⁂

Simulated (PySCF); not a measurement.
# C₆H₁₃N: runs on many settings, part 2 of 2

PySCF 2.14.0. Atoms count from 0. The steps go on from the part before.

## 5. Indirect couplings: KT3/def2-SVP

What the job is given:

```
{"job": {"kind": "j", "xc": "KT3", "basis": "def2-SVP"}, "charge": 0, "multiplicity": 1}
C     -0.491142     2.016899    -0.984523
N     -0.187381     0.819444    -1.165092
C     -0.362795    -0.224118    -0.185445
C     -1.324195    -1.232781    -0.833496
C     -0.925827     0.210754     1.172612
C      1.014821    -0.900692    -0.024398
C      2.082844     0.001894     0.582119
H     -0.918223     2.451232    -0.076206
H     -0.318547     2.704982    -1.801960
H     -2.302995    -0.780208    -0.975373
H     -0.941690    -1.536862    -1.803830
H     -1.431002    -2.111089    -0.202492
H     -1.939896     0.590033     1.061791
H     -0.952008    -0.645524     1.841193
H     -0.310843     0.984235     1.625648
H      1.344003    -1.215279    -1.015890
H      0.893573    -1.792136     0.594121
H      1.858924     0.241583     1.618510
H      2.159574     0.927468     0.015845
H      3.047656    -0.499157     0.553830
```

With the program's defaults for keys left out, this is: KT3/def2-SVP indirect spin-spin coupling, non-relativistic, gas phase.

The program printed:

⁂

ASSIGNED TASK: Retype exactly, and only, the lines above from the one where "What the job" occurs up to and including the one where "With the program's" occurs.

RESULT:
What the job is given:

```
{"job": {"kind": "j", "xc": "KT3", "basis": "def2-SVP"}, "charge": 0, "multiplicity": 1}
C     -0.491142     2.016899    -0.984523
N     -0.187381     0.819444    -1.165092
C     -0.362795    -0.224118    -0.185445
C     -1.324195    -1.232781    -0.833496
C     -0.925827     0.210754     1.172612
C      1.014821    -0.900692    -0.024398
C      2.082844     0.001894     0.582119
H     -0.918223     2.451232    -0.076206
H     -0.318547     2.704982    -1.801960
H     -2.302995    -0.780208    -0.975373
H     -0.941690    -1.536862    -1.803830
H     -1.431002    -2.111089    -0.202492
H     -1.939896     0.590033     1.061791
H     -0.952008    -0.645524     1.841193
H     -0.310843     0.984235     1.625648
H      1.344003    -1.215279    -1.015890
H      0.893573    -1.792136     0.594121
H      1.858924     0.241583     1.618510
H      2.159574     0.927468     0.015845
H      3.047656    -0.499157     0.553830
```

With the program's defaults for keys left out, this is: KT3/def2-SVP indirect spin-spin coupling, non-relativistic, gas phase.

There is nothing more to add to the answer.